────

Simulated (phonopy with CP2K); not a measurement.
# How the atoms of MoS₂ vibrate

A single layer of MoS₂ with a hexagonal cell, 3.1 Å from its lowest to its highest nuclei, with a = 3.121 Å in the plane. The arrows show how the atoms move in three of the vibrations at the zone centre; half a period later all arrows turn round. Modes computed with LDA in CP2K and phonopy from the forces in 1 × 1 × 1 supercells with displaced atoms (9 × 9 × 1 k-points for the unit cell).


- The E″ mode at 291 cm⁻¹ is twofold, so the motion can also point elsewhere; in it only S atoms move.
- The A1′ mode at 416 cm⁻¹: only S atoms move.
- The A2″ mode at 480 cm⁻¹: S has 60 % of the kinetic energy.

────

#### Assigned task:
Starting at the line above that holds "# How the atoms of MoS₂ vibrate" and ending at the line that holds "- The A1′ mode", transcribe each line exactly and include no other lines.

#### Task result:
# How the atoms of MoS₂ vibrate

A single layer of MoS₂ with a hexagonal cell, 3.1 Å from its lowest to its highest nuclei, with a = 3.121 Å in the plane. The arrows show how the atoms move in three of the vibrations at the zone centre; half a period later all arrows turn round. Modes computed with LDA in CP2K and phonopy from the forces in 1 × 1 × 1 supercells with displaced atoms (9 × 9 × 1 k-points for the unit cell).


- The E″ mode at 291 cm⁻¹ is twofold, so the motion can also point elsewhere; in it only S atoms move.
- The A1′ mode at 416 cm⁻¹: only S atoms move.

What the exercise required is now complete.